*** Opening Information provided ***

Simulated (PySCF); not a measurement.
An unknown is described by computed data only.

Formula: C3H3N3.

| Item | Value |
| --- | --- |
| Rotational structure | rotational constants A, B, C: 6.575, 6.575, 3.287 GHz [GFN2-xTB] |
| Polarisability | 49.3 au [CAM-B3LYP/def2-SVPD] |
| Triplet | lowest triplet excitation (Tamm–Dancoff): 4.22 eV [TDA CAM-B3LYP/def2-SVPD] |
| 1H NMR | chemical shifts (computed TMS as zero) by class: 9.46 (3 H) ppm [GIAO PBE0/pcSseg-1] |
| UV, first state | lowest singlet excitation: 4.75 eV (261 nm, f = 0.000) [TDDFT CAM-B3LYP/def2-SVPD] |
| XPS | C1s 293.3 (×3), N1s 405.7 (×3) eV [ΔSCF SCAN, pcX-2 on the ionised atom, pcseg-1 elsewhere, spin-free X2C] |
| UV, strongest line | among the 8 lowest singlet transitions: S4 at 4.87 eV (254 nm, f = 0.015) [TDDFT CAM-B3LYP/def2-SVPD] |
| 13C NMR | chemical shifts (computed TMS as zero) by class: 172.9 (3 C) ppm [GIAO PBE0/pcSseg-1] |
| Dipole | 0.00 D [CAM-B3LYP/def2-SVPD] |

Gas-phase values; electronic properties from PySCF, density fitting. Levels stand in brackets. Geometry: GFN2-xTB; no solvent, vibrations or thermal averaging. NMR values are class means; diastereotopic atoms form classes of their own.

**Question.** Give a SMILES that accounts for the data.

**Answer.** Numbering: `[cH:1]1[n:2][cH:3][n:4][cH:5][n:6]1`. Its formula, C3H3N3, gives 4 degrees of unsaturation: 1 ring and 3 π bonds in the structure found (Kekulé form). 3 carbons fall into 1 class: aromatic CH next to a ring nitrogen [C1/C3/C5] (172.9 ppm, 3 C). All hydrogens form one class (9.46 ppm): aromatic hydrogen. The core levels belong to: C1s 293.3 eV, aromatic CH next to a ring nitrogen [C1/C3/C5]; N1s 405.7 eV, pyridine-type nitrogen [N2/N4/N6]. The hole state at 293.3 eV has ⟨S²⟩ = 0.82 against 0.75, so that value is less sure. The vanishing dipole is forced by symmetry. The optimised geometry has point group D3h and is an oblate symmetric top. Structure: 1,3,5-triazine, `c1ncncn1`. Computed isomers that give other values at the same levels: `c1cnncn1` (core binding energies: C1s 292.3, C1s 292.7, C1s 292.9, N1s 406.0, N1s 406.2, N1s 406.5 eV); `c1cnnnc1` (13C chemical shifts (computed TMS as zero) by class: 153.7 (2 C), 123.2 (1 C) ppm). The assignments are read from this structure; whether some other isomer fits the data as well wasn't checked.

*** Closing Information provided ***

Look above for the line that contains "Item | Value |". Starting there, transcribe every line exactly until you have copied the line that contains "H) ppm [GIAO PBE0/pcSseg-1] |".

| Item | Value |
| --- | --- |
| Rotational structure | rotational constants A, B, C: 6.575, 6.575, 3.287 GHz [GFN2-xTB] |
| Polarisability | 49.3 au [CAM-B3LYP/def2-SVPD] |
| Triplet | lowest triplet excitation (Tamm–Dancoff): 4.22 eV [TDA CAM-B3LYP/def2-SVPD] |
| 1H NMR | chemical shifts (computed TMS as zero) by class: 9.46 (3 H) ppm [GIAO PBE0/pcSseg-1] |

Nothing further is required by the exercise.